════════════════

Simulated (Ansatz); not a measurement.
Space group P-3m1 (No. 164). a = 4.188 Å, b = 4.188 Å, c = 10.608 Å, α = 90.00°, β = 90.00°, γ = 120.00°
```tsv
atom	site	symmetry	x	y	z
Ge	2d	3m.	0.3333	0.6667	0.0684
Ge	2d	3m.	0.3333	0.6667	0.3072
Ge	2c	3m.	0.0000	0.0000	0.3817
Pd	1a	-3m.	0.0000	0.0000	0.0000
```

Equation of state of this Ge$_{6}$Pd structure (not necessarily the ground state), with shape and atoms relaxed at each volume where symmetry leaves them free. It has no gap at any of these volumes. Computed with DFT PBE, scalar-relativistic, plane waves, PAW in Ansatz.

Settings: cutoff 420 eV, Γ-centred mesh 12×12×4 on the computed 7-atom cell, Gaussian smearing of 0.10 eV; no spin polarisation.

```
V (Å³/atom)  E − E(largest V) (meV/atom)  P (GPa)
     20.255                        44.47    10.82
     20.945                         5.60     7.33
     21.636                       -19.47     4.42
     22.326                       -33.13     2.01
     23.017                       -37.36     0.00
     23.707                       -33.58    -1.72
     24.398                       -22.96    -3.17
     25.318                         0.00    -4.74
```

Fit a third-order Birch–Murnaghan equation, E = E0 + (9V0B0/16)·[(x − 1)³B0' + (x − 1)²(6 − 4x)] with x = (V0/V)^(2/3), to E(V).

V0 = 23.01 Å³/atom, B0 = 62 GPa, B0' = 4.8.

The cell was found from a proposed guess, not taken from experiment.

════════════════

:: Assigned task ::
A faithful, complete copy of the entries above is required.

:: Task solution ::
Simulated (Ansatz); not a measurement.
Space group P-3m1 (No. 164). a = 4.188 Å, b = 4.188 Å, c = 10.608 Å, α = 90.00°, β = 90.00°, γ = 120.00°
```tsv
atom	site	symmetry	x	y	z
Ge	2d	3m.	0.3333	0.6667	0.0684
Ge	2d	3m.	0.3333	0.6667	0.3072
Ge	2c	3m.	0.0000	0.0000	0.3817
Pd	1a	-3m.	0.0000	0.0000	0.0000
```

Equation of state of this Ge$_{6}$Pd structure (not necessarily the ground state), with shape and atoms relaxed at each volume where symmetry leaves them free. It has no gap at any of these volumes. Computed with DFT PBE, scalar-relativistic, plane waves, PAW in Ansatz.

Settings: cutoff 420 eV, Γ-centred mesh 12×12×4 on the computed 7-atom cell, Gaussian smearing of 0.10 eV; no spin polarisation.

```
V (Å³/atom)  E − E(largest V) (meV/atom)  P (GPa)
     20.255                        44.47    10.82
     20.945                         5.60     7.33
     21.636                       -19.47     4.42
     22.326                       -33.13     2.01
     23.017                       -37.36     0.00
     23.707                       -33.58    -1.72
     24.398                       -22.96    -3.17
     25.318                         0.00    -4.74
```

Fit a third-order Birch–Murnaghan equation, E = E0 + (9V0B0/16)·[(x − 1)³B0' + (x − 1)²(6 − 4x)] with x = (V0/V)^(2/3), to E(V).

V0 = 23.01 Å³/atom, B0 = 62 GPa, B0' = 4.8.

The cell was found from a proposed guess, not taken from experiment.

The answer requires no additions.